**EXTRACTED DATA**.
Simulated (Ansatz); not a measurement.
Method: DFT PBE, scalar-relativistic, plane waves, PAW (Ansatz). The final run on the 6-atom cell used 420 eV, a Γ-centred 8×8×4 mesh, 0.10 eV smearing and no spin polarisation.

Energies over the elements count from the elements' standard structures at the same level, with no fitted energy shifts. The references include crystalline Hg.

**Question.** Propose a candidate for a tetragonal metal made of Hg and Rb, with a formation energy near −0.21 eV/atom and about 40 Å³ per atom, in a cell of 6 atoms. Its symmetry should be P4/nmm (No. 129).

**ASSIGNMENT**. Copy the data above exactly. Every line must be included.

**PROBLEM SOLUTION**.
Simulated (Ansatz); not a measurement.
Method: DFT PBE, scalar-relativistic, plane waves, PAW (Ansatz). The final run on the 6-atom cell used 420 eV, a Γ-centred 8×8×4 mesh, 0.10 eV smearing and no spin polarisation.

Energies over the elements count from the elements' standard structures at the same level, with no fitted energy shifts. The references include crystalline Hg.

**Question.** Propose a candidate for a tetragonal metal made of Hg and Rb, with a formation energy near −0.21 eV/atom and about 40 Å³ per atom, in a cell of 6 atoms. Its symmetry should be P4/nmm (No. 129).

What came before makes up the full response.